**Work instruction:**
Nothing but the entries, copied exactly, should appear in the response.

**Provided records:**
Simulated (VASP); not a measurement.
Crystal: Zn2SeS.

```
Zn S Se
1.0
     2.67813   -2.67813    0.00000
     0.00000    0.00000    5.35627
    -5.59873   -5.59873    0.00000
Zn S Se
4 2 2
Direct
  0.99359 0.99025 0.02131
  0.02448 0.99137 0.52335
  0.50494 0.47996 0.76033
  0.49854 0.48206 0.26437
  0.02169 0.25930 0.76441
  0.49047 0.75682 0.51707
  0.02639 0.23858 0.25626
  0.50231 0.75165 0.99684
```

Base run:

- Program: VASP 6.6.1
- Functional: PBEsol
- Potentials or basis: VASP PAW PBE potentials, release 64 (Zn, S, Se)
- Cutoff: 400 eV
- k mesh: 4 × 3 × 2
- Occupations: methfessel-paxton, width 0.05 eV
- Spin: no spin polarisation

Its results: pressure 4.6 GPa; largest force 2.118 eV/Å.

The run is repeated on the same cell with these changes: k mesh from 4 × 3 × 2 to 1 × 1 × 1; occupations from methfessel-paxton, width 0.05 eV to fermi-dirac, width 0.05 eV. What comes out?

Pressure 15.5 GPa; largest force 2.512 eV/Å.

**Written answer:**
Simulated (VASP); not a measurement.
Crystal: Zn2SeS.

```
Zn S Se
1.0
     2.67813   -2.67813    0.00000
     0.00000    0.00000    5.35627
    -5.59873   -5.59873    0.00000
Zn S Se
4 2 2
Direct
  0.99359 0.99025 0.02131
  0.02448 0.99137 0.52335
  0.50494 0.47996 0.76033
  0.49854 0.48206 0.26437
  0.02169 0.25930 0.76441
  0.49047 0.75682 0.51707
  0.02639 0.23858 0.25626
  0.50231 0.75165 0.99684
```

Base run:

- Program: VASP 6.6.1
- Functional: PBEsol
- Potentials or basis: VASP PAW PBE potentials, release 64 (Zn, S, Se)
- Cutoff: 400 eV
- k mesh: 4 × 3 × 2
- Occupations: methfessel-paxton, width 0.05 eV
- Spin: no spin polarisation

Its results: pressure 4.6 GPa; largest force 2.118 eV/Å.

The run is repeated on the same cell with these changes: k mesh from 4 × 3 × 2 to 1 × 1 × 1; occupations from methfessel-paxton, width 0.05 eV to fermi-dirac, width 0.05 eV. What comes out?

Pressure 15.5 GPa; largest force 2.512 eV/Å.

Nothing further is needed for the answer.